(Data records)
※

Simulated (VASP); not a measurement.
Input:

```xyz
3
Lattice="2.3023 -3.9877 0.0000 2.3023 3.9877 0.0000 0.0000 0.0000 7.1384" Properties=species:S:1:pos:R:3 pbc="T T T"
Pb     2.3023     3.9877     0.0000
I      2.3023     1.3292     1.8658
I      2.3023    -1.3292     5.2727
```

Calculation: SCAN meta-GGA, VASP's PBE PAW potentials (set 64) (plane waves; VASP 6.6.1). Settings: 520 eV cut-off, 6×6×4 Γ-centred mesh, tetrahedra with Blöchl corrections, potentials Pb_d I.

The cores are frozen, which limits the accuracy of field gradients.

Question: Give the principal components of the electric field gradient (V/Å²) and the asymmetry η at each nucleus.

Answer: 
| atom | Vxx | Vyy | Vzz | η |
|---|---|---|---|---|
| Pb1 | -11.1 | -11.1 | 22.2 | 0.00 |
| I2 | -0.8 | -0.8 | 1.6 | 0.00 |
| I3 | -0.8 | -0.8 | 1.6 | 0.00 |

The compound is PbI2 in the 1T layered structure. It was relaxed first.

※

(Required action) Transcribe verbatim. Cover the lines from the first line of the entries above to the line containing "The cores are", inclusive.

(Worked solution)
Simulated (VASP); not a measurement.
Input:

```xyz
3
Lattice="2.3023 -3.9877 0.0000 2.3023 3.9877 0.0000 0.0000 0.0000 7.1384" Properties=species:S:1:pos:R:3 pbc="T T T"
Pb     2.3023     3.9877     0.0000
I      2.3023     1.3292     1.8658
I      2.3023    -1.3292     5.2727
```

Calculation: SCAN meta-GGA, VASP's PBE PAW potentials (set 64) (plane waves; VASP 6.6.1). Settings: 520 eV cut-off, 6×6×4 Γ-centred mesh, tetrahedra with Blöchl corrections, potentials Pb_d I.

The cores are frozen, which limits the accuracy of field gradients.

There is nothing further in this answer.